Dataset
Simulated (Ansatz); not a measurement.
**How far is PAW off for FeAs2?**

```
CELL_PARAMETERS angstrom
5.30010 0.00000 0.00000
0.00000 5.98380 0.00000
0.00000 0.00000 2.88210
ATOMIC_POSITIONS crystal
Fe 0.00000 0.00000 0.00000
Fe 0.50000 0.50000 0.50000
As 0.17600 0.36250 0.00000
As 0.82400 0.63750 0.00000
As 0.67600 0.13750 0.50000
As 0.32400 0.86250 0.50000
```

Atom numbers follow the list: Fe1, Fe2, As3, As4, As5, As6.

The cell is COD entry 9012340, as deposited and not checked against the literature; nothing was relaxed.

Action item
Write the records out once more. Change nothing.

Your solution
Simulated (Ansatz); not a measurement.
**How far is PAW off for FeAs2?**

```
CELL_PARAMETERS angstrom
5.30010 0.00000 0.00000
0.00000 5.98380 0.00000
0.00000 0.00000 2.88210
ATOMIC_POSITIONS crystal
Fe 0.00000 0.00000 0.00000
Fe 0.50000 0.50000 0.50000
As 0.17600 0.36250 0.00000
As 0.82400 0.63750 0.00000
As 0.67600 0.13750 0.50000
As 0.32400 0.86250 0.50000
```

Atom numbers follow the list: Fe1, Fe2, As3, As4, As5, As6.

The cell is COD entry 9012340, as deposited and not checked against the literature; nothing was relaxed.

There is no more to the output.